Supplied material:
##############################
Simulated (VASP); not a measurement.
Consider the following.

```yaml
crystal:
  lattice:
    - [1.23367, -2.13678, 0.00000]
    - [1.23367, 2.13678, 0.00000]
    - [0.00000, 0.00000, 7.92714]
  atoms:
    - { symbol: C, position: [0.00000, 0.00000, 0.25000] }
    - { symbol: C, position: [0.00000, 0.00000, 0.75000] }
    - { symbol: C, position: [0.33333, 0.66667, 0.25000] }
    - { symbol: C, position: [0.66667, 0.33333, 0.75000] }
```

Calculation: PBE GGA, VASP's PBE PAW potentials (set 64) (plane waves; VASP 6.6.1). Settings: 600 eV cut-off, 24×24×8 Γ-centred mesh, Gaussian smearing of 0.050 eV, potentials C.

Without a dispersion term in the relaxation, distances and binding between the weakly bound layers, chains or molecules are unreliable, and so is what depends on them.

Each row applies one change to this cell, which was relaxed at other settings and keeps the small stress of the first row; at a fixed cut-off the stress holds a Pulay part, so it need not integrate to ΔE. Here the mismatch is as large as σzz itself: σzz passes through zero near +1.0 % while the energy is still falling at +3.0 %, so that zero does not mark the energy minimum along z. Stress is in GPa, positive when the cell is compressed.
##############################

Work order:
In the data above, start at the line that has "Consider the following.", stop after the line that has "Without a dispersion", and print every line in between exactly as it stands.

Solution:
Consider the following.

```yaml
crystal:
  lattice:
    - [1.23367, -2.13678, 0.00000]
    - [1.23367, 2.13678, 0.00000]
    - [0.00000, 0.00000, 7.92714]
  atoms:
    - { symbol: C, position: [0.00000, 0.00000, 0.25000] }
    - { symbol: C, position: [0.00000, 0.00000, 0.75000] }
    - { symbol: C, position: [0.33333, 0.66667, 0.25000] }
    - { symbol: C, position: [0.66667, 0.33333, 0.75000] }
```

Calculation: PBE GGA, VASP's PBE PAW potentials (set 64) (plane waves; VASP 6.6.1). Settings: 600 eV cut-off, 24×24×8 Γ-centred mesh, Gaussian smearing of 0.050 eV, potentials C.

Without a dispersion term in the relaxation, distances and binding between the weakly bound layers, chains or molecules are unreliable, and so is what depends on them.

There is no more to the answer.